Each record has to be returned exactly as it appears.

>>>

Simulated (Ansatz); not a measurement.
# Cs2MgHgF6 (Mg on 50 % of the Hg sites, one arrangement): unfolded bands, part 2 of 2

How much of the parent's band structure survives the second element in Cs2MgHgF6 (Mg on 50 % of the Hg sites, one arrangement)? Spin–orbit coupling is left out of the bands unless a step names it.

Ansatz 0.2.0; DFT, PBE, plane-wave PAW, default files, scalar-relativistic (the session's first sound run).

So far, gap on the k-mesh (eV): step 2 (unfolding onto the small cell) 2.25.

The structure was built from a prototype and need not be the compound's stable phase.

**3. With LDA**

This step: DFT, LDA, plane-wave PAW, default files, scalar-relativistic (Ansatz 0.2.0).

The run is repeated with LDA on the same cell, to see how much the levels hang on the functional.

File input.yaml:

<<<

Your solution:
Simulated (Ansatz); not a measurement.
# Cs2MgHgF6 (Mg on 50 % of the Hg sites, one arrangement): unfolded bands, part 2 of 2

How much of the parent's band structure survives the second element in Cs2MgHgF6 (Mg on 50 % of the Hg sites, one arrangement)? Spin–orbit coupling is left out of the bands unless a step names it.

Ansatz 0.2.0; DFT, PBE, plane-wave PAW, default files, scalar-relativistic (the session's first sound run).

So far, gap on the k-mesh (eV): step 2 (unfolding onto the small cell) 2.25.

The structure was built from a prototype and need not be the compound's stable phase.

**3. With LDA**

This step: DFT, LDA, plane-wave PAW, default files, scalar-relativistic (Ansatz 0.2.0).

The run is repeated with LDA on the same cell, to see how much the levels hang on the functional.

File input.yaml:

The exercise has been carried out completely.